Data excerpts:
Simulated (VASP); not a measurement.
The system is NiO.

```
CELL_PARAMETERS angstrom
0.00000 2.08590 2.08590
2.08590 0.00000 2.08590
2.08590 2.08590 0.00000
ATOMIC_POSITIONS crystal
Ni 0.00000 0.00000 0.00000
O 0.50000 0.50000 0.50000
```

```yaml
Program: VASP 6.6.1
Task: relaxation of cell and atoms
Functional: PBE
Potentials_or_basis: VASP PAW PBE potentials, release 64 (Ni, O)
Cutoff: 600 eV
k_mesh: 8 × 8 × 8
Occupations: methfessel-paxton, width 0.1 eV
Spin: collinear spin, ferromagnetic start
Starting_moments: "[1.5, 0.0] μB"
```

Requirement: Every entry above needs to be written out again exactly.

Written reply:
Simulated (VASP); not a measurement.
The system is NiO.

```
CELL_PARAMETERS angstrom
0.00000 2.08590 2.08590
2.08590 0.00000 2.08590
2.08590 2.08590 0.00000
ATOMIC_POSITIONS crystal
Ni 0.00000 0.00000 0.00000
O 0.50000 0.50000 0.50000
```

```yaml
Program: VASP 6.6.1
Task: relaxation of cell and atoms
Functional: PBE
Potentials_or_basis: VASP PAW PBE potentials, release 64 (Ni, O)
Cutoff: 600 eV
k_mesh: 8 × 8 × 8
Occupations: methfessel-paxton, width 0.1 eV
Spin: collinear spin, ferromagnetic start
Starting_moments: "[1.5, 0.0] μB"
```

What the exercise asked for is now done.